Action item. Set down word for word the lines that begin the entries and run through the line containing "Describe the change and its energy.". Give nothing further.

Data supplied.
—————

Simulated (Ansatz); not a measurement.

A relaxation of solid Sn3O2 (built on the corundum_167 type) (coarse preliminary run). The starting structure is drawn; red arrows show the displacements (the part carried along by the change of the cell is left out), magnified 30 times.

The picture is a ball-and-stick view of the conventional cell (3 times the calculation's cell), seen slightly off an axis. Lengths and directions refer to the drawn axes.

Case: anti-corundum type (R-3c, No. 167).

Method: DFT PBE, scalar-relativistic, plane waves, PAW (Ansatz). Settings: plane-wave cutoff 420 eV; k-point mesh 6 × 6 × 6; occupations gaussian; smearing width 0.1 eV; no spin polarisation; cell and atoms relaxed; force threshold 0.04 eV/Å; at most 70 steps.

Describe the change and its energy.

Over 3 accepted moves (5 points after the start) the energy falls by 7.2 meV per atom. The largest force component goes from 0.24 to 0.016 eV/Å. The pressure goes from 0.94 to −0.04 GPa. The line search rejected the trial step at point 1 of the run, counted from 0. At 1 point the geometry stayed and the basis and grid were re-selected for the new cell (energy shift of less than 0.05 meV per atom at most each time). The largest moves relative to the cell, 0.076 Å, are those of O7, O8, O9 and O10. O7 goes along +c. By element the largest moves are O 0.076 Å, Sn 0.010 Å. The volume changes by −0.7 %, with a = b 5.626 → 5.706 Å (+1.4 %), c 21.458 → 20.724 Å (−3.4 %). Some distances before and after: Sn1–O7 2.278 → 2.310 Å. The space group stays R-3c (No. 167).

—————

Answer box.
Simulated (Ansatz); not a measurement.

A relaxation of solid Sn3O2 (built on the corundum_167 type) (coarse preliminary run). The starting structure is drawn; red arrows show the displacements (the part carried along by the change of the cell is left out), magnified 30 times.

The picture is a ball-and-stick view of the conventional cell (3 times the calculation's cell), seen slightly off an axis. Lengths and directions refer to the drawn axes.

Case: anti-corundum type (R-3c, No. 167).

Method: DFT PBE, scalar-relativistic, plane waves, PAW (Ansatz). Settings: plane-wave cutoff 420 eV; k-point mesh 6 × 6 × 6; occupations gaussian; smearing width 0.1 eV; no spin polarisation; cell and atoms relaxed; force threshold 0.04 eV/Å; at most 70 steps.

Describe the change and its energy.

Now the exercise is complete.